(DATA SHOWN Opens)
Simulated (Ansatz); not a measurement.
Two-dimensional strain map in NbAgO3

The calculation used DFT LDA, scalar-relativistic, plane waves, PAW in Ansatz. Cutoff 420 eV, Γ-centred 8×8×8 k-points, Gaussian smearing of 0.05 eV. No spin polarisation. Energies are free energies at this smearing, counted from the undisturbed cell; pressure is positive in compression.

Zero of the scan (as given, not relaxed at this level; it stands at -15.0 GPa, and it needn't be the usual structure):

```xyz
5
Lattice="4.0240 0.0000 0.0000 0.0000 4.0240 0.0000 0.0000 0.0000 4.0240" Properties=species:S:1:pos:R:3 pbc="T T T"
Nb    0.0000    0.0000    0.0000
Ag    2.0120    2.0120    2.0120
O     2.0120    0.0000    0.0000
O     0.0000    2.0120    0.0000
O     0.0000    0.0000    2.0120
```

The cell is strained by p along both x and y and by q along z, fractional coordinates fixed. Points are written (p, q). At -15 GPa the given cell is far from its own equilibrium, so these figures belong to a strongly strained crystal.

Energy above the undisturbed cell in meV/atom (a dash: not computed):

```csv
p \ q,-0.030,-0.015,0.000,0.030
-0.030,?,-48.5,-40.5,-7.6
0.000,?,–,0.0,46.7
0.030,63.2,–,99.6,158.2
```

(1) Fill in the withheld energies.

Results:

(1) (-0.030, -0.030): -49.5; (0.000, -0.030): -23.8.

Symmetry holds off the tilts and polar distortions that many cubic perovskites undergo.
(DATA SHOWN Closes)

Every line from the first through the one containing "(1) (-0.030, -0.030): -49.5;" in the listing above must be given again exactly, with nothing else alongside.

Simulated (Ansatz); not a measurement.
Two-dimensional strain map in NbAgO3

The calculation used DFT LDA, scalar-relativistic, plane waves, PAW in Ansatz. Cutoff 420 eV, Γ-centred 8×8×8 k-points, Gaussian smearing of 0.05 eV. No spin polarisation. Energies are free energies at this smearing, counted from the undisturbed cell; pressure is positive in compression.

Zero of the scan (as given, not relaxed at this level; it stands at -15.0 GPa, and it needn't be the usual structure):

```xyz
5
Lattice="4.0240 0.0000 0.0000 0.0000 4.0240 0.0000 0.0000 0.0000 4.0240" Properties=species:S:1:pos:R:3 pbc="T T T"
Nb    0.0000    0.0000    0.0000
Ag    2.0120    2.0120    2.0120
O     2.0120    0.0000    0.0000
O     0.0000    2.0120    0.0000
O     0.0000    0.0000    2.0120
```

The cell is strained by p along both x and y and by q along z, fractional coordinates fixed. Points are written (p, q). At -15 GPa the given cell is far from its own equilibrium, so these figures belong to a strongly strained crystal.

Energy above the undisturbed cell in meV/atom (a dash: not computed):

```csv
p \ q,-0.030,-0.015,0.000,0.030
-0.030,?,-48.5,-40.5,-7.6
0.000,?,–,0.0,46.7
0.030,63.2,–,99.6,158.2
```

(1) Fill in the withheld energies.

Results:

(1) (-0.030, -0.030): -49.5; (0.000, -0.030): -23.8.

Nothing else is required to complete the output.